- - - - -

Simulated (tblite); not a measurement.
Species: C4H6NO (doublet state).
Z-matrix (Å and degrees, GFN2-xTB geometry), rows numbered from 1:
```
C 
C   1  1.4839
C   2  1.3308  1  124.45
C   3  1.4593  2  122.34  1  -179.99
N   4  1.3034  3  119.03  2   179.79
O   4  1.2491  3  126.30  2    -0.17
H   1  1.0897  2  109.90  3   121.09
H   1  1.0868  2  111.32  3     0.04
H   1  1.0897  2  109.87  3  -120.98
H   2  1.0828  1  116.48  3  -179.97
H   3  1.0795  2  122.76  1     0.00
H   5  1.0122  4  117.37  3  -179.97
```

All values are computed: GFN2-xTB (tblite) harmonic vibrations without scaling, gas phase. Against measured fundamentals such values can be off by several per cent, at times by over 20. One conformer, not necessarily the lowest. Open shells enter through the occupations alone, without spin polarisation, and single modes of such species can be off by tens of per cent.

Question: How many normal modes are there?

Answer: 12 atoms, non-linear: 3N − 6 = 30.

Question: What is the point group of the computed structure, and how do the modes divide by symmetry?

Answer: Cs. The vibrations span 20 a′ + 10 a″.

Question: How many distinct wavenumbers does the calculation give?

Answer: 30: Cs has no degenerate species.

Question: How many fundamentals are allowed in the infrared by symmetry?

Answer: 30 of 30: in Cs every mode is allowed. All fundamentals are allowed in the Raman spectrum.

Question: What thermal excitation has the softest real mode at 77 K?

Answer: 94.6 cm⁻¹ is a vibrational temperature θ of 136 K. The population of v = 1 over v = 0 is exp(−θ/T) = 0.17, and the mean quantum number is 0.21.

- - - - -

# [WORK INSTRUCTION]
Taking the entries above, write out exactly the lines starting with the line containing "Answer: 30: Cs has no degenerate species." and going on through the line containing "Question: What thermal", both included, and nothing else.

# [TASK OUTPUT]
Answer: 30: Cs has no degenerate species.

Question: How many fundamentals are allowed in the infrared by symmetry?

Answer: 30 of 30: in Cs every mode is allowed. All fundamentals are allowed in the Raman spectrum.

Question: What thermal excitation has the softest real mode at 77 K?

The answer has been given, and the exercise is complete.